▸ WORK REQUEST
Reproduce the listing below exactly, from its first line down to and including the line with "- Total spin moment of the cell: about 0.0 μB".

*** Block opens ***

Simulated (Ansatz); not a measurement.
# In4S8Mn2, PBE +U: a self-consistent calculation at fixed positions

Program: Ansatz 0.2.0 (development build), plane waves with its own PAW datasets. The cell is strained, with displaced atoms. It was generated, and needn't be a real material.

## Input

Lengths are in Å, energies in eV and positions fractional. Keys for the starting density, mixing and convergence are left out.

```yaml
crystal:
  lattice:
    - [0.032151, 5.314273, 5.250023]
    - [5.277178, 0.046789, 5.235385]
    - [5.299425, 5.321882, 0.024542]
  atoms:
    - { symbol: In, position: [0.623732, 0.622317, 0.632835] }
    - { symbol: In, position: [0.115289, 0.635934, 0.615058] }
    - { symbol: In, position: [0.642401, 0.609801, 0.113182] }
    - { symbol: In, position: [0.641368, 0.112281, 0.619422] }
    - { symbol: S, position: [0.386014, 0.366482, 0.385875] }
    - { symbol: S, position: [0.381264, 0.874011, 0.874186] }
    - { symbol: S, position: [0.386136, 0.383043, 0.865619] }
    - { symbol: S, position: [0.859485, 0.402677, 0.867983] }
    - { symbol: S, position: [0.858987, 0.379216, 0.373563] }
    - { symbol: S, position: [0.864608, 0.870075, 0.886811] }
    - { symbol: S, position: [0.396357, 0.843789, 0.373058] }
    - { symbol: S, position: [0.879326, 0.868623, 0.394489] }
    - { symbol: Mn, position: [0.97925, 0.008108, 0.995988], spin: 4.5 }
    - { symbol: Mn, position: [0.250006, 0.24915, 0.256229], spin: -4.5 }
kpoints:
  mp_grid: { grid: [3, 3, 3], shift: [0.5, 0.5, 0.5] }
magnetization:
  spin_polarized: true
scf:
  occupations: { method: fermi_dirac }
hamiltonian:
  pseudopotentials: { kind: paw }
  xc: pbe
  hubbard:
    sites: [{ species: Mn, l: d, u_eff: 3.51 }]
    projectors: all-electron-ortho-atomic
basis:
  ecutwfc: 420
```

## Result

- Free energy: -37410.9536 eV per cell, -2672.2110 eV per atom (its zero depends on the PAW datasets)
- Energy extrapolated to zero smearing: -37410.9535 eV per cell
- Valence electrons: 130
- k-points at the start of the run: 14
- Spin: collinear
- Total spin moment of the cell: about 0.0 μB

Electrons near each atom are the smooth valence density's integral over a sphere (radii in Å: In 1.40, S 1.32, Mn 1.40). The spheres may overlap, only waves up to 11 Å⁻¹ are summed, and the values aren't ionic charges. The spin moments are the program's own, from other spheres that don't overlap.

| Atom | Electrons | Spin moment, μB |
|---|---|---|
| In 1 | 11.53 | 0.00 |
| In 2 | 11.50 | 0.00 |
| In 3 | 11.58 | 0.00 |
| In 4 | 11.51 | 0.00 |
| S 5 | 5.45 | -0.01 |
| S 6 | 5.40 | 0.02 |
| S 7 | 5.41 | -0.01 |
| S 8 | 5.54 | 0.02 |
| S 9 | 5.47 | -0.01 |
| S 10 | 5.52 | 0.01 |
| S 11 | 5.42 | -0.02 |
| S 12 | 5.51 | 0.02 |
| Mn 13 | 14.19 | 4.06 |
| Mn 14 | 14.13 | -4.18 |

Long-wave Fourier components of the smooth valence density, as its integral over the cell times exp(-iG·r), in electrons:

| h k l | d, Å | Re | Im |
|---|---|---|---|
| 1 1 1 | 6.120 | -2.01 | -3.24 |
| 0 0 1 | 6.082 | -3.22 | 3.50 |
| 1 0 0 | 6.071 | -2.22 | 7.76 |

*** Block closes ***

▸ YOUR SOLUTION
Simulated (Ansatz); not a measurement.
# In4S8Mn2, PBE +U: a self-consistent calculation at fixed positions

Program: Ansatz 0.2.0 (development build), plane waves with its own PAW datasets. The cell is strained, with displaced atoms. It was generated, and needn't be a real material.

## Input

Lengths are in Å, energies in eV and positions fractional. Keys for the starting density, mixing and convergence are left out.

```yaml
crystal:
  lattice:
    - [0.032151, 5.314273, 5.250023]
    - [5.277178, 0.046789, 5.235385]
    - [5.299425, 5.321882, 0.024542]
  atoms:
    - { symbol: In, position: [0.623732, 0.622317, 0.632835] }
    - { symbol: In, position: [0.115289, 0.635934, 0.615058] }
    - { symbol: In, position: [0.642401, 0.609801, 0.113182] }
    - { symbol: In, position: [0.641368, 0.112281, 0.619422] }
    - { symbol: S, position: [0.386014, 0.366482, 0.385875] }
    - { symbol: S, position: [0.381264, 0.874011, 0.874186] }
    - { symbol: S, position: [0.386136, 0.383043, 0.865619] }
    - { symbol: S, position: [0.859485, 0.402677, 0.867983] }
    - { symbol: S, position: [0.858987, 0.379216, 0.373563] }
    - { symbol: S, position: [0.864608, 0.870075, 0.886811] }
    - { symbol: S, position: [0.396357, 0.843789, 0.373058] }
    - { symbol: S, position: [0.879326, 0.868623, 0.394489] }
    - { symbol: Mn, position: [0.97925, 0.008108, 0.995988], spin: 4.5 }
    - { symbol: Mn, position: [0.250006, 0.24915, 0.256229], spin: -4.5 }
kpoints:
  mp_grid: { grid: [3, 3, 3], shift: [0.5, 0.5, 0.5] }
magnetization:
  spin_polarized: true
scf:
  occupations: { method: fermi_dirac }
hamiltonian:
  pseudopotentials: { kind: paw }
  xc: pbe
  hubbard:
    sites: [{ species: Mn, l: d, u_eff: 3.51 }]
    projectors: all-electron-ortho-atomic
basis:
  ecutwfc: 420
```

## Result

- Free energy: -37410.9536 eV per cell, -2672.2110 eV per atom (its zero depends on the PAW datasets)
- Energy extrapolated to zero smearing: -37410.9535 eV per cell
- Valence electrons: 130
- k-points at the start of the run: 14
- Spin: collinear
- Total spin moment of the cell: about 0.0 μB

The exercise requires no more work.